**WORK INSTRUCTION:** When you reach the entries below, transcribe each line word for word.

**LISTED RECORDS:**
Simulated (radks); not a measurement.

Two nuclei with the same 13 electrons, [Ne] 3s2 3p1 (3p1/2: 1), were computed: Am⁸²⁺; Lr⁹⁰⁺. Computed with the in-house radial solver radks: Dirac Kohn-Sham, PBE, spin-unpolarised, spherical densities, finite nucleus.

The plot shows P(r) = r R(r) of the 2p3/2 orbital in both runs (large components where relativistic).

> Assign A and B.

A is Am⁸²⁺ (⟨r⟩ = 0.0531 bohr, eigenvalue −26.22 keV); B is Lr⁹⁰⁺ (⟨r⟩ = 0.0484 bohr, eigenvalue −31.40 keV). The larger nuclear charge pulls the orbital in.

**RESPONSE:**
Simulated (radks); not a measurement.

Two nuclei with the same 13 electrons, [Ne] 3s2 3p1 (3p1/2: 1), were computed: Am⁸²⁺; Lr⁹⁰⁺. Computed with the in-house radial solver radks: Dirac Kohn-Sham, PBE, spin-unpolarised, spherical densities, finite nucleus.

The plot shows P(r) = r R(r) of the 2p3/2 orbital in both runs (large components where relativistic).

> Assign A and B.

A is Am⁸²⁺ (⟨r⟩ = 0.0531 bohr, eigenvalue −26.22 keV); B is Lr⁹⁰⁺ (⟨r⟩ = 0.0484 bohr, eigenvalue −31.40 keV). The larger nuclear charge pulls the orbital in.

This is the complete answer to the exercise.